········

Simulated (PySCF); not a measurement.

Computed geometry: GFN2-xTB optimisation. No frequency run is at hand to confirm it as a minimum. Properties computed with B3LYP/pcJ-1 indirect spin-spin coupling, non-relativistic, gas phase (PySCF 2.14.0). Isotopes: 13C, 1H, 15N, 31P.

········

* [Action item]: Without any alteration, the preceding material should be retyped in full.

* [Task response]:
Simulated (PySCF); not a measurement.

Computed geometry: GFN2-xTB optimisation. No frequency run is at hand to confirm it as a minimum. Properties computed with B3LYP/pcJ-1 indirect spin-spin coupling, non-relativistic, gas phase (PySCF 2.14.0). Isotopes: 13C, 1H, 15N, 31P.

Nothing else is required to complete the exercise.